__Given data__.
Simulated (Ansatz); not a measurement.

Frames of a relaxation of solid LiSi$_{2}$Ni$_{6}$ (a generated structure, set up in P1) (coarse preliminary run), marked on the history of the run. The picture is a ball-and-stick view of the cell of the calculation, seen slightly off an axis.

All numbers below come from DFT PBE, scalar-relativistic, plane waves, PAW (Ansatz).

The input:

__Activity__.
Start to finish, copy the material out exactly.

__Exercise solution__.
Simulated (Ansatz); not a measurement.

Frames of a relaxation of solid LiSi$_{2}$Ni$_{6}$ (a generated structure, set up in P1) (coarse preliminary run), marked on the history of the run. The picture is a ball-and-stick view of the cell of the calculation, seen slightly off an axis.

All numbers below come from DFT PBE, scalar-relativistic, plane waves, PAW (Ansatz).

The input:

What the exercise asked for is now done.